- BRIEF -
Once the line with "Cutoff | 520 eV |" is found in the data, output it and each following line exactly, up to and including the line with "These files were", and nothing before or after.

========
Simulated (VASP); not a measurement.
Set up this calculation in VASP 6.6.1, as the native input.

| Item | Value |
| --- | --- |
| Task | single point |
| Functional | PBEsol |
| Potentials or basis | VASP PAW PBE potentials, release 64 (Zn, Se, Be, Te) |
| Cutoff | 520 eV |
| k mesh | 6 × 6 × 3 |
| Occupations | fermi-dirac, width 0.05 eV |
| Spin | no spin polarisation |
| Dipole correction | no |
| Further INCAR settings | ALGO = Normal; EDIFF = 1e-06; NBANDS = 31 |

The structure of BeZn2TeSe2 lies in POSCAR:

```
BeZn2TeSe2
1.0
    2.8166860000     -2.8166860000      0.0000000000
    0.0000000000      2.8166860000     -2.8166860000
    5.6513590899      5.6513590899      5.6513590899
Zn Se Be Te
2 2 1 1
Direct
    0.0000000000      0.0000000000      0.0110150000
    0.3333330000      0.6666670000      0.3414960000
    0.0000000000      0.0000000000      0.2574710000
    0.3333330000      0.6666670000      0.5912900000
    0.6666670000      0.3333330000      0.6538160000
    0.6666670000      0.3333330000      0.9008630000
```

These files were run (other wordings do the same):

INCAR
========

- RESPONSE -
| Cutoff | 520 eV |
| k mesh | 6 × 6 × 3 |
| Occupations | fermi-dirac, width 0.05 eV |
| Spin | no spin polarisation |
| Dipole correction | no |
| Further INCAR settings | ALGO = Normal; EDIFF = 1e-06; NBANDS = 31 |

The structure of BeZn2TeSe2 lies in POSCAR:

```
BeZn2TeSe2
1.0
    2.8166860000     -2.8166860000      0.0000000000
    0.0000000000      2.8166860000     -2.8166860000
    5.6513590899      5.6513590899      5.6513590899
Zn Se Be Te
2 2 1 1
Direct
    0.0000000000      0.0000000000      0.0110150000
    0.3333330000      0.6666670000      0.3414960000
    0.0000000000      0.0000000000      0.2574710000
    0.3333330000      0.6666670000      0.5912900000
    0.6666670000      0.3333330000      0.6538160000
    0.6666670000      0.3333330000      0.9008630000
```

These files were run (other wordings do the same):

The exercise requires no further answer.